* [BRIEF]: The answer should contain all of the data, retyped without any alteration.

[RECORDED DATA Boundary: Start]

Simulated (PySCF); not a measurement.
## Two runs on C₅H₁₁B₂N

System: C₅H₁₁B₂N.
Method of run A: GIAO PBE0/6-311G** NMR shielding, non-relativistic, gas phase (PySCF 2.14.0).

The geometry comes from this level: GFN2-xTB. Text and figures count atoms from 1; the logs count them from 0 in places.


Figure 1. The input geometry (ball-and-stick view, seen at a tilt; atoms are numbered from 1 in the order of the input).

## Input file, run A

[RECORDED DATA Boundary: End]

* [WRITTEN SOLUTION]:
Simulated (PySCF); not a measurement.
## Two runs on C₅H₁₁B₂N

System: C₅H₁₁B₂N.
Method of run A: GIAO PBE0/6-311G** NMR shielding, non-relativistic, gas phase (PySCF 2.14.0).

The geometry comes from this level: GFN2-xTB. Text and figures count atoms from 1; the logs count them from 0 in places.


Figure 1. The input geometry (ball-and-stick view, seen at a tilt; atoms are numbered from 1 in the order of the input).

## Input file, run A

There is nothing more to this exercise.